(Work request) Give back all the data exactly as it was written.

(Data excerpts)
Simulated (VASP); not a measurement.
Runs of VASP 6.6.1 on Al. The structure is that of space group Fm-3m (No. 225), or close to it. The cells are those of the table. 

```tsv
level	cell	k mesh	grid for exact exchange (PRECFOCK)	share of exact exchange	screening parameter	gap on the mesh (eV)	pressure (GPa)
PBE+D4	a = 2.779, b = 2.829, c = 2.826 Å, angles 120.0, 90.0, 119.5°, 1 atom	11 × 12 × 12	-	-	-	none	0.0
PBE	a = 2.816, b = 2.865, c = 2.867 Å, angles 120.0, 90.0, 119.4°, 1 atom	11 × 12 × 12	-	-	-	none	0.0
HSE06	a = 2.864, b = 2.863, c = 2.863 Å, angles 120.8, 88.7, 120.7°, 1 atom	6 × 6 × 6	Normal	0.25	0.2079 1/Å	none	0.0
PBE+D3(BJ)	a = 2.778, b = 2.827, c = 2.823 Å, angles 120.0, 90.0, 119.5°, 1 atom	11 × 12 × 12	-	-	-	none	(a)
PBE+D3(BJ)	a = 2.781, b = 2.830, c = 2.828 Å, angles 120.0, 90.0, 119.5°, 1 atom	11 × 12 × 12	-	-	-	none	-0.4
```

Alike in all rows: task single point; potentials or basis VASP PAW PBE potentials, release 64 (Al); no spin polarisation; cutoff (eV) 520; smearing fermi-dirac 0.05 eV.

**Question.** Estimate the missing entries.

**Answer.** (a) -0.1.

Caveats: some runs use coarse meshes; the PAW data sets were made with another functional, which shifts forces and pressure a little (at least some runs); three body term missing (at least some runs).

(Reply)
Simulated (VASP); not a measurement.
Runs of VASP 6.6.1 on Al. The structure is that of space group Fm-3m (No. 225), or close to it. The cells are those of the table. 

```tsv
level	cell	k mesh	grid for exact exchange (PRECFOCK)	share of exact exchange	screening parameter	gap on the mesh (eV)	pressure (GPa)
PBE+D4	a = 2.779, b = 2.829, c = 2.826 Å, angles 120.0, 90.0, 119.5°, 1 atom	11 × 12 × 12	-	-	-	none	0.0
PBE	a = 2.816, b = 2.865, c = 2.867 Å, angles 120.0, 90.0, 119.4°, 1 atom	11 × 12 × 12	-	-	-	none	0.0
HSE06	a = 2.864, b = 2.863, c = 2.863 Å, angles 120.8, 88.7, 120.7°, 1 atom	6 × 6 × 6	Normal	0.25	0.2079 1/Å	none	0.0
PBE+D3(BJ)	a = 2.778, b = 2.827, c = 2.823 Å, angles 120.0, 90.0, 119.5°, 1 atom	11 × 12 × 12	-	-	-	none	(a)
PBE+D3(BJ)	a = 2.781, b = 2.830, c = 2.828 Å, angles 120.0, 90.0, 119.5°, 1 atom	11 × 12 × 12	-	-	-	none	-0.4
```

Alike in all rows: task single point; potentials or basis VASP PAW PBE potentials, release 64 (Al); no spin polarisation; cutoff (eV) 520; smearing fermi-dirac 0.05 eV.

**Question.** Estimate the missing entries.

**Answer.** (a) -0.1.

Caveats: some runs use coarse meshes; the PAW data sets were made with another functional, which shifts forces and pressure a little (at least some runs); three body term missing (at least some runs).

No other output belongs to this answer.